Restate the data below word for word, keeping each line intact.

..........

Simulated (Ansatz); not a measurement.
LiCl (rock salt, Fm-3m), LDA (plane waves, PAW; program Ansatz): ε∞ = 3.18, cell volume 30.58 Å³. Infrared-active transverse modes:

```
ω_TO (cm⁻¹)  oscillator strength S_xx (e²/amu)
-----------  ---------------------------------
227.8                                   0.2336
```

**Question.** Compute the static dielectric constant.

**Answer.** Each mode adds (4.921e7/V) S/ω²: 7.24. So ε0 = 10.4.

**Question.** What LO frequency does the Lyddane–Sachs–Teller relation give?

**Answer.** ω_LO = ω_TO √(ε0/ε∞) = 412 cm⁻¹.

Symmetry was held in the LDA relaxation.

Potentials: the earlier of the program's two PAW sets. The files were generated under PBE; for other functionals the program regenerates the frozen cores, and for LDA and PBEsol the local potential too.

..........

:: Task answer ::
Simulated (Ansatz); not a measurement.
LiCl (rock salt, Fm-3m), LDA (plane waves, PAW; program Ansatz): ε∞ = 3.18, cell volume 30.58 Å³. Infrared-active transverse modes:

```
ω_TO (cm⁻¹)  oscillator strength S_xx (e²/amu)
-----------  ---------------------------------
227.8                                   0.2336
```

**Question.** Compute the static dielectric constant.

**Answer.** Each mode adds (4.921e7/V) S/ω²: 7.24. So ε0 = 10.4.

**Question.** What LO frequency does the Lyddane–Sachs–Teller relation give?

**Answer.** ω_LO = ω_TO √(ε0/ε∞) = 412 cm⁻¹.

Symmetry was held in the LDA relaxation.

Potentials: the earlier of the program's two PAW sets. The files were generated under PBE; for other functionals the program regenerates the frozen cores, and for LDA and PBEsol the local potential too.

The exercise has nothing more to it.